The answer must be the full listing, repeated exactly.

##### Exercise data #####
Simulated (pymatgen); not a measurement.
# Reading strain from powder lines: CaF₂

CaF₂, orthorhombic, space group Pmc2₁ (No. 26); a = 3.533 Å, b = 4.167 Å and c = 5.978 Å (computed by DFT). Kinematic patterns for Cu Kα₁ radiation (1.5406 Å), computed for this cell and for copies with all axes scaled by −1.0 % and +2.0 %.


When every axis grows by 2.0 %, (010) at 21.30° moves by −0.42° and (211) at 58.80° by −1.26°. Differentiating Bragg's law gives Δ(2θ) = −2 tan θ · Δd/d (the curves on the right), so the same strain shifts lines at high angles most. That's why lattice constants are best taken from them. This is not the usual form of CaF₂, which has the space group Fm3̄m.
#####

### Problem solution
Simulated (pymatgen); not a measurement.
# Reading strain from powder lines: CaF₂

CaF₂, orthorhombic, space group Pmc2₁ (No. 26); a = 3.533 Å, b = 4.167 Å and c = 5.978 Å (computed by DFT). Kinematic patterns for Cu Kα₁ radiation (1.5406 Å), computed for this cell and for copies with all axes scaled by −1.0 % and +2.0 %.


When every axis grows by 2.0 %, (010) at 21.30° moves by −0.42° and (211) at 58.80° by −1.26°. Differentiating Bragg's law gives Δ(2θ) = −2 tan θ · Δd/d (the curves on the right), so the same strain shifts lines at high angles most. That's why lattice constants are best taken from them. This is not the usual form of CaF₂, which has the space group Fm3̄m.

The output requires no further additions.